:: Work order ::
Write out again the entries from the first line to the line that includes "# Ba2SO (ordering", keeping both of those lines.

─── Information provided ───

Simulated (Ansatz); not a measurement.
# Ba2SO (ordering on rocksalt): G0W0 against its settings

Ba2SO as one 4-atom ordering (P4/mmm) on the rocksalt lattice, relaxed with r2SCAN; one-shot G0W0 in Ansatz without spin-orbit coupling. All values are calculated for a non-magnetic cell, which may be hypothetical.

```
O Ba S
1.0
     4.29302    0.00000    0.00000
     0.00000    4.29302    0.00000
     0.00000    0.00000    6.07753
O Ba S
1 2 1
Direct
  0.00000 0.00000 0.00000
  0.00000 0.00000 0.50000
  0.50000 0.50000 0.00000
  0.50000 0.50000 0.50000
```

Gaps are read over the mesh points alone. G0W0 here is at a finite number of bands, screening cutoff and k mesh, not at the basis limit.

───

:: Exercise output ::
Simulated (Ansatz); not a measurement.
# Ba2SO (ordering on rocksalt): G0W0 against its settings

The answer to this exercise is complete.